* _Assigned task_: From the data underneath, reproduce exactly the stretch that begins at the line with "The runs use" and ends after the line with "14 atoms, charge".

*** Recorded data ***

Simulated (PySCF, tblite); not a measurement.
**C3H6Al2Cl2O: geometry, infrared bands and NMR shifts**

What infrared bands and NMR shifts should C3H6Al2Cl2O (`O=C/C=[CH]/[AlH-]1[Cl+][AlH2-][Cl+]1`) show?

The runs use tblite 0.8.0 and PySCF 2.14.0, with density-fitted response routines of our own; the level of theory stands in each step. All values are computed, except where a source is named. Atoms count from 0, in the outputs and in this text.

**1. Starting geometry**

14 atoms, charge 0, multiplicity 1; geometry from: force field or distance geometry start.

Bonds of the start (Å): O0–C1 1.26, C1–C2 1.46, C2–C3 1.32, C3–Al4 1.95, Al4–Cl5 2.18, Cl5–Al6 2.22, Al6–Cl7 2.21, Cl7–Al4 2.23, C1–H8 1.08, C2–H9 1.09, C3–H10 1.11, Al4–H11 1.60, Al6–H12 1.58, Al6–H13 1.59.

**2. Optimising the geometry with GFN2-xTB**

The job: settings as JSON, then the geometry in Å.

*** End of Recorded data ***

* _Worked solution_:
The runs use tblite 0.8.0 and PySCF 2.14.0, with density-fitted response routines of our own; the level of theory stands in each step. All values are computed, except where a source is named. Atoms count from 0, in the outputs and in this text.

**1. Starting geometry**

14 atoms, charge 0, multiplicity 1; geometry from: force field or distance geometry start.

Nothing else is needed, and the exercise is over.